_Records shown_
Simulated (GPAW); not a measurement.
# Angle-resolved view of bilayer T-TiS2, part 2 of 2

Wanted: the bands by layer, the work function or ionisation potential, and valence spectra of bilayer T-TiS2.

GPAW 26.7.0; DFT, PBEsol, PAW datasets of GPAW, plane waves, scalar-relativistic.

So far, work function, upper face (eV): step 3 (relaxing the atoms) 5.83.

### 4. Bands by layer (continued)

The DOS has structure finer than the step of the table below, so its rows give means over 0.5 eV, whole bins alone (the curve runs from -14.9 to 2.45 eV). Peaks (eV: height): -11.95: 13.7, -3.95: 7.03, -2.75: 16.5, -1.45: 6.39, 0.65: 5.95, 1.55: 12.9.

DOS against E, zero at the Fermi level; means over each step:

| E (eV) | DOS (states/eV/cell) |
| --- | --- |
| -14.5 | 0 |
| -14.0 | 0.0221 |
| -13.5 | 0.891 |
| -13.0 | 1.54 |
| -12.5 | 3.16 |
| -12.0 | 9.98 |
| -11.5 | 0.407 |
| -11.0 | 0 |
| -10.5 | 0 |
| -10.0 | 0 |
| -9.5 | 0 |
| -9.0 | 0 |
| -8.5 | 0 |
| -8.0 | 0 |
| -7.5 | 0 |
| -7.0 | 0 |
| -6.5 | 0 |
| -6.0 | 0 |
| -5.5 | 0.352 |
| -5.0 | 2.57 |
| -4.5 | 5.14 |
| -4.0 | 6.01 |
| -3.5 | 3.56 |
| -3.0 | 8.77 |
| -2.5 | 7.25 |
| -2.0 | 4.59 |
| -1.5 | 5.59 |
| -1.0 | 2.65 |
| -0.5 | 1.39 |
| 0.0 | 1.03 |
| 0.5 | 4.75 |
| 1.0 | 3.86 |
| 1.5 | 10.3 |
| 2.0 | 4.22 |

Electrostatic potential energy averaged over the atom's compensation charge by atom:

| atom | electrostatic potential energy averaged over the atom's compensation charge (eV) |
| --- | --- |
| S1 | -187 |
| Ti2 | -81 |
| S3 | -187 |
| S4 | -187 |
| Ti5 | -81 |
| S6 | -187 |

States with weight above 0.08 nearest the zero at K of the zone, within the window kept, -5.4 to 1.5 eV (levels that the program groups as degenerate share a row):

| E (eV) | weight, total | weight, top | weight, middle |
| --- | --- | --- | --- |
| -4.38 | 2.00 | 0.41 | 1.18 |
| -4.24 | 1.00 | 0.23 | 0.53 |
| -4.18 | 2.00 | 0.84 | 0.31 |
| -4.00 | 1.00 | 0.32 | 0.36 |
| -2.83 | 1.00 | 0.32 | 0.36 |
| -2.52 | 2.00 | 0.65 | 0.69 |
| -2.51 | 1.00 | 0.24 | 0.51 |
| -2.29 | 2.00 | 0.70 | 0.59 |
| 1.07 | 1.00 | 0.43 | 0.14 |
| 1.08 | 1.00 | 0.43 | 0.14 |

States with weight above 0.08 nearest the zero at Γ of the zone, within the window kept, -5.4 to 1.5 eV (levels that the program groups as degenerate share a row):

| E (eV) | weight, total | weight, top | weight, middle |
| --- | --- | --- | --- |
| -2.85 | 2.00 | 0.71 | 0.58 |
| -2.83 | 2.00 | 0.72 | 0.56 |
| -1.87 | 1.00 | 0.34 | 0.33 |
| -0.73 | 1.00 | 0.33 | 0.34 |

_Task item_
Print only what lies in the material above starting at the line with "-4.00 | 1.00 | 0.32 | 0.36 |" and ending at the line with "1.08 | 1.00 | 0.43 | 0.14 |", every line exactly as given.

_Solution_
| -4.00 | 1.00 | 0.32 | 0.36 |
| -2.83 | 1.00 | 0.32 | 0.36 |
| -2.52 | 2.00 | 0.65 | 0.69 |
| -2.51 | 1.00 | 0.24 | 0.51 |
| -2.29 | 2.00 | 0.70 | 0.59 |
| 1.07 | 1.00 | 0.43 | 0.14 |
| 1.08 | 1.00 | 0.43 | 0.14 |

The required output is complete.